/---

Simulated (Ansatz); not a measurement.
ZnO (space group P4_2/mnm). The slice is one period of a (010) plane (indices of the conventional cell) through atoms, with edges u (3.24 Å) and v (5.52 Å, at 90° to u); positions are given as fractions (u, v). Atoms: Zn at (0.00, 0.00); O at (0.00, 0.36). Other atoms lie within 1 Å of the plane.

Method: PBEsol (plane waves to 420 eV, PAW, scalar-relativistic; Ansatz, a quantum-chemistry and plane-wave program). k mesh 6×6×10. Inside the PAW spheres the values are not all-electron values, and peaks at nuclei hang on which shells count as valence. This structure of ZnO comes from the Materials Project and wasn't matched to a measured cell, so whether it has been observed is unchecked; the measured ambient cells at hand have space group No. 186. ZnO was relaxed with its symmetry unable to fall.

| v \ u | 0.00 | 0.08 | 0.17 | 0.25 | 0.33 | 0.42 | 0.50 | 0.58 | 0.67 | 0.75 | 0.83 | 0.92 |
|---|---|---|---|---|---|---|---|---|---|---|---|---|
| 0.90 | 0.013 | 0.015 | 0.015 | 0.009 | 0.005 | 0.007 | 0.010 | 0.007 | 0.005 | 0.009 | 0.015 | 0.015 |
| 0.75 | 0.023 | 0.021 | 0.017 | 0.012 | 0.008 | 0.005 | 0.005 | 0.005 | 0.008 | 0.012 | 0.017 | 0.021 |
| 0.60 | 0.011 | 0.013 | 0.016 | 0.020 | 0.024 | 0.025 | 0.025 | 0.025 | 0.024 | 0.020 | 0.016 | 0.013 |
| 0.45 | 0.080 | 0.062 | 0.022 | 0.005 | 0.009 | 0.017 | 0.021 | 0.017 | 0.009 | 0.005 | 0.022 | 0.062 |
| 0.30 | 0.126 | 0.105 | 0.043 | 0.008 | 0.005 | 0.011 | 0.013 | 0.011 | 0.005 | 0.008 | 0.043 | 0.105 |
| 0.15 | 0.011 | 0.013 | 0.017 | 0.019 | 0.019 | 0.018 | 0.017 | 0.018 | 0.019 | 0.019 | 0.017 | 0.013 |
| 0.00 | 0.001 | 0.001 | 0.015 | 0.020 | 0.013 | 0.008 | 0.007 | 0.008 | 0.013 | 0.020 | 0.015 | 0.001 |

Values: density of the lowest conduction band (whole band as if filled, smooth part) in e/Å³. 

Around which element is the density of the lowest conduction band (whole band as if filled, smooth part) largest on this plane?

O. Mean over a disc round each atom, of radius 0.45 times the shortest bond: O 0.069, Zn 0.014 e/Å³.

\---

### WORK REQUEST
The response must consist of the lines above, from the first one through the line containing "ZnO (space group", reproduced exactly.

### WRITTEN SOLUTION
Simulated (Ansatz); not a measurement.
ZnO (space group P4_2/mnm). The slice is one period of a (010) plane (indices of the conventional cell) through atoms, with edges u (3.24 Å) and v (5.52 Å, at 90° to u); positions are given as fractions (u, v). Atoms: Zn at (0.00, 0.00); O at (0.00, 0.36). Other atoms lie within 1 Å of the plane.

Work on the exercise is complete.